* **Required action**:
Down to the last line, repeat the records exactly.

# # #

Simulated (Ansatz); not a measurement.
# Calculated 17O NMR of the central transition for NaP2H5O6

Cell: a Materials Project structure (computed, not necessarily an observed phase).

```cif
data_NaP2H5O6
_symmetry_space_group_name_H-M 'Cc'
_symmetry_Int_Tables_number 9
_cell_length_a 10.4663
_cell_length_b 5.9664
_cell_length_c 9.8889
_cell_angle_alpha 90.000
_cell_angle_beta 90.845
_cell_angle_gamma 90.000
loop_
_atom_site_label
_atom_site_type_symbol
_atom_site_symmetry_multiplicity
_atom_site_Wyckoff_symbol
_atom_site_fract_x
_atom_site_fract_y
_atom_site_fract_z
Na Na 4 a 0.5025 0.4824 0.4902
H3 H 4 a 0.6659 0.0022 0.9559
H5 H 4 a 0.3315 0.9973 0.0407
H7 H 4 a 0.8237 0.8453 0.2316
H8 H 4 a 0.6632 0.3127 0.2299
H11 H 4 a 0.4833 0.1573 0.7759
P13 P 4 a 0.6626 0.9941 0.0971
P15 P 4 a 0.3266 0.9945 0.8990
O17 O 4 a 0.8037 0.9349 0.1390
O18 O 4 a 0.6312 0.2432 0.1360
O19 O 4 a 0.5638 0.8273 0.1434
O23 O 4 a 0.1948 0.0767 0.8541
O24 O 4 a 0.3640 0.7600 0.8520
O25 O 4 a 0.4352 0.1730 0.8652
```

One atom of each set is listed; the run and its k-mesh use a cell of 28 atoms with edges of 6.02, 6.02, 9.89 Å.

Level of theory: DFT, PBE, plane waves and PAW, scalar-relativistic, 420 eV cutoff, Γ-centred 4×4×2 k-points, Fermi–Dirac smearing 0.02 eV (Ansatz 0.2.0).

# # #

* **Task output**:
Simulated (Ansatz); not a measurement.
# Calculated 17O NMR of the central transition for NaP2H5O6

Cell: a Materials Project structure (computed, not necessarily an observed phase).

```cif
data_NaP2H5O6
_symmetry_space_group_name_H-M 'Cc'
_symmetry_Int_Tables_number 9
_cell_length_a 10.4663
_cell_length_b 5.9664
_cell_length_c 9.8889
_cell_angle_alpha 90.000
_cell_angle_beta 90.845
_cell_angle_gamma 90.000
loop_
_atom_site_label
_atom_site_type_symbol
_atom_site_symmetry_multiplicity
_atom_site_Wyckoff_symbol
_atom_site_fract_x
_atom_site_fract_y
_atom_site_fract_z
Na Na 4 a 0.5025 0.4824 0.4902
H3 H 4 a 0.6659 0.0022 0.9559
H5 H 4 a 0.3315 0.9973 0.0407
H7 H 4 a 0.8237 0.8453 0.2316
H8 H 4 a 0.6632 0.3127 0.2299
H11 H 4 a 0.4833 0.1573 0.7759
P13 P 4 a 0.6626 0.9941 0.0971
P15 P 4 a 0.3266 0.9945 0.8990
O17 O 4 a 0.8037 0.9349 0.1390
O18 O 4 a 0.6312 0.2432 0.1360
O19 O 4 a 0.5638 0.8273 0.1434
O23 O 4 a 0.1948 0.0767 0.8541
O24 O 4 a 0.3640 0.7600 0.8520
O25 O 4 a 0.4352 0.1730 0.8652
```

One atom of each set is listed; the run and its k-mesh use a cell of 28 atoms with edges of 6.02, 6.02, 9.89 Å.

Level of theory: DFT, PBE, plane waves and PAW, scalar-relativistic, 420 eV cutoff, Γ-centred 4×4×2 k-points, Fermi–Dirac smearing 0.02 eV (Ansatz 0.2.0).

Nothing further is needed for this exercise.